» WORK REQUEST: With no addition or omission, return the entries below.

Segment Open

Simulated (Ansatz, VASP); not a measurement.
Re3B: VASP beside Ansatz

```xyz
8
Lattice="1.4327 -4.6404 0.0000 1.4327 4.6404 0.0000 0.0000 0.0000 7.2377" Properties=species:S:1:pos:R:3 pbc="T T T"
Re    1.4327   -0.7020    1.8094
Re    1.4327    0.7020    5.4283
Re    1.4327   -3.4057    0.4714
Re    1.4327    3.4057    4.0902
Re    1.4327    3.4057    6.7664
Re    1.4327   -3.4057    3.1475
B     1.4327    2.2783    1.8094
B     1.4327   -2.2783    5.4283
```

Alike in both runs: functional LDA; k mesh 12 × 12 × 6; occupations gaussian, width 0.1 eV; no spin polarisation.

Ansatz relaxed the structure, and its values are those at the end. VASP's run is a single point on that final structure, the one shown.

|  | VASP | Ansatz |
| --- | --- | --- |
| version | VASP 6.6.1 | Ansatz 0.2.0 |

Segment Closed

» RESULT:
Simulated (Ansatz, VASP); not a measurement.
Re3B: VASP beside Ansatz

```xyz
8
Lattice="1.4327 -4.6404 0.0000 1.4327 4.6404 0.0000 0.0000 0.0000 7.2377" Properties=species:S:1:pos:R:3 pbc="T T T"
Re    1.4327   -0.7020    1.8094
Re    1.4327    0.7020    5.4283
Re    1.4327   -3.4057    0.4714
Re    1.4327    3.4057    4.0902
Re    1.4327    3.4057    6.7664
Re    1.4327   -3.4057    3.1475
B     1.4327    2.2783    1.8094
B     1.4327   -2.2783    5.4283
```

Alike in both runs: functional LDA; k mesh 12 × 12 × 6; occupations gaussian, width 0.1 eV; no spin polarisation.

Ansatz relaxed the structure, and its values are those at the end. VASP's run is a single point on that final structure, the one shown.

|  | VASP | Ansatz |
| --- | --- | --- |
| version | VASP 6.6.1 | Ansatz 0.2.0 |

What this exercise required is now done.